### Record set
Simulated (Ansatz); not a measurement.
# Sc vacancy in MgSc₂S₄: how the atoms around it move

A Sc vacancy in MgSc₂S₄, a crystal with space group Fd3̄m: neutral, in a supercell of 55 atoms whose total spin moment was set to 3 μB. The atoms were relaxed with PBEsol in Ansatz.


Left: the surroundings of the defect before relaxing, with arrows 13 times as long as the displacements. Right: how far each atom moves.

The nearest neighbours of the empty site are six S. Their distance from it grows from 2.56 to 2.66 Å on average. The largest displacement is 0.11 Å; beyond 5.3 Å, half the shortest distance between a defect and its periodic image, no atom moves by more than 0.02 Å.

### Work request
Give the lines of the material above again, exactly, from its first line through the line that contains "Left: the surroundings" and no further.

### Answer area
Simulated (Ansatz); not a measurement.
# Sc vacancy in MgSc₂S₄: how the atoms around it move

A Sc vacancy in MgSc₂S₄, a crystal with space group Fd3̄m: neutral, in a supercell of 55 atoms whose total spin moment was set to 3 μB. The atoms were relaxed with PBEsol in Ansatz.


Left: the surroundings of the defect before relaxing, with arrows 13 times as long as the displacements. Right: how far each atom moves.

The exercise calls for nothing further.